*** Provided material ***

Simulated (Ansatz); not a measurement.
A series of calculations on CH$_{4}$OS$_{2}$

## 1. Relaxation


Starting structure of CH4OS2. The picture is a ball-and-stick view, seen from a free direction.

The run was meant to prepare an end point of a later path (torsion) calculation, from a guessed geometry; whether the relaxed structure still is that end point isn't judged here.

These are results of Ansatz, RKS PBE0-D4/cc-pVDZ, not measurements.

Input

*** End of Provided material ***

Reproduce every line above, keeping each word exactly as it appears.

Response
Simulated (Ansatz); not a measurement.
A series of calculations on CH$_{4}$OS$_{2}$

## 1. Relaxation


Starting structure of CH4OS2. The picture is a ball-and-stick view, seen from a free direction.

The run was meant to prepare an end point of a later path (torsion) calculation, from a guessed geometry; whether the relaxed structure still is that end point isn't judged here.

These are results of Ansatz, RKS PBE0-D4/cc-pVDZ, not measurements.

Input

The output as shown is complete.